# Listed records:
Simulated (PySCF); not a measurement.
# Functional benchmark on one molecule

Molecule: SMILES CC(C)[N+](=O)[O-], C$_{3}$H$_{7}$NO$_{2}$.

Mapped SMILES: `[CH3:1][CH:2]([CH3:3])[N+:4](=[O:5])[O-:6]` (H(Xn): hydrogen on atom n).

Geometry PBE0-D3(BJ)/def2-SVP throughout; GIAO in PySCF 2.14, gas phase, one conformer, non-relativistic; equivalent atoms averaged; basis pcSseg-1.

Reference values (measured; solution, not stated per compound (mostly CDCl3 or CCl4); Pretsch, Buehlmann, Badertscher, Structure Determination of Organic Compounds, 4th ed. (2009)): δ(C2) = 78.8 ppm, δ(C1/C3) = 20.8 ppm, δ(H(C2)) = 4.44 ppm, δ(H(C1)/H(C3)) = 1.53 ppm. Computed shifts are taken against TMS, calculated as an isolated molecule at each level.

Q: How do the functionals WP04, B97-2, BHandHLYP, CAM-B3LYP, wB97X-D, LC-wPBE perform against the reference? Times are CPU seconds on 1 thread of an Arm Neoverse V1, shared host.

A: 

# Work instruction:
The response should consist of the entries above, retyped exactly.

# Result:
Simulated (PySCF); not a measurement.
# Functional benchmark on one molecule

Molecule: SMILES CC(C)[N+](=O)[O-], C$_{3}$H$_{7}$NO$_{2}$.

Mapped SMILES: `[CH3:1][CH:2]([CH3:3])[N+:4](=[O:5])[O-:6]` (H(Xn): hydrogen on atom n).

Geometry PBE0-D3(BJ)/def2-SVP throughout; GIAO in PySCF 2.14, gas phase, one conformer, non-relativistic; equivalent atoms averaged; basis pcSseg-1.

Reference values (measured; solution, not stated per compound (mostly CDCl3 or CCl4); Pretsch, Buehlmann, Badertscher, Structure Determination of Organic Compounds, 4th ed. (2009)): δ(C2) = 78.8 ppm, δ(C1/C3) = 20.8 ppm, δ(H(C2)) = 4.44 ppm, δ(H(C1)/H(C3)) = 1.53 ppm. Computed shifts are taken against TMS, calculated as an isolated molecule at each level.

Q: How do the functionals WP04, B97-2, BHandHLYP, CAM-B3LYP, wB97X-D, LC-wPBE perform against the reference? Times are CPU seconds on 1 thread of an Arm Neoverse V1, shared host.

A: 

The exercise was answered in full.